__Required action__:
The reply to the records below should contain exactly the lines from the line with "The outer shells" through the line with "1.29 | 4.81 |", and nothing besides.

__Records shown__:
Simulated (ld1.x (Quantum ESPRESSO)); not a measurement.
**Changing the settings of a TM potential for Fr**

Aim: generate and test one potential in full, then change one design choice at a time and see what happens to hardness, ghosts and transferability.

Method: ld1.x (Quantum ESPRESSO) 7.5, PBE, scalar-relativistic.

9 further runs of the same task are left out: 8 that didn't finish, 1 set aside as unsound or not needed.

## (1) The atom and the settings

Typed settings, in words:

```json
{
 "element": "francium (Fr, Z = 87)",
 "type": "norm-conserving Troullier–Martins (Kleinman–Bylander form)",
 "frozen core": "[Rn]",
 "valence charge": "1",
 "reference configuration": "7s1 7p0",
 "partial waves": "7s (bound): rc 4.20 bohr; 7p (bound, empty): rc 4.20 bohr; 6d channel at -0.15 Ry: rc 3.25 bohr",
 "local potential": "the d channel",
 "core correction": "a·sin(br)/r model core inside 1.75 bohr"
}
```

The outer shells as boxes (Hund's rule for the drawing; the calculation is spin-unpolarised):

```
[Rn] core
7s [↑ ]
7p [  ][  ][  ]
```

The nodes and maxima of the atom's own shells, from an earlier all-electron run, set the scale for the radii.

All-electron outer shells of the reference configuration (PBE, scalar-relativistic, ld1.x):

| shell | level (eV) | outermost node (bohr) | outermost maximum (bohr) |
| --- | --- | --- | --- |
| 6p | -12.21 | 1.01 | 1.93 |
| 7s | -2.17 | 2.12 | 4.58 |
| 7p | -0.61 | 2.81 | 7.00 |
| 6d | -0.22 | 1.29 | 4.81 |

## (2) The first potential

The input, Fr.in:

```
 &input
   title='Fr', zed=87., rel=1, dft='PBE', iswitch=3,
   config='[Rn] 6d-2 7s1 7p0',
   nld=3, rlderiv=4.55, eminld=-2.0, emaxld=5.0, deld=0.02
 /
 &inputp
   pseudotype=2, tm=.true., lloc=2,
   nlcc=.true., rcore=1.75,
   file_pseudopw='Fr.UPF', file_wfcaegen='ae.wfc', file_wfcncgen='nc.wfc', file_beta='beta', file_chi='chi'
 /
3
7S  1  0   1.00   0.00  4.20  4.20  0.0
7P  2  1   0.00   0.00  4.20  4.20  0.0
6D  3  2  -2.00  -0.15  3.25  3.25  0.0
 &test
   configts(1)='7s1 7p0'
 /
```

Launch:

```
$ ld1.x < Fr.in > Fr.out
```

__Answer box__:
The outer shells as boxes (Hund's rule for the drawing; the calculation is spin-unpolarised):

```
[Rn] core
7s [↑ ]
7p [  ][  ][  ]
```

The nodes and maxima of the atom's own shells, from an earlier all-electron run, set the scale for the radii.

All-electron outer shells of the reference configuration (PBE, scalar-relativistic, ld1.x):

| shell | level (eV) | outermost node (bohr) | outermost maximum (bohr) |
| --- | --- | --- | --- |
| 6p | -12.21 | 1.01 | 1.93 |
| 7s | -2.17 | 2.12 | 4.58 |
| 7p | -0.61 | 2.81 | 7.00 |
| 6d | -0.22 | 1.29 | 4.81 |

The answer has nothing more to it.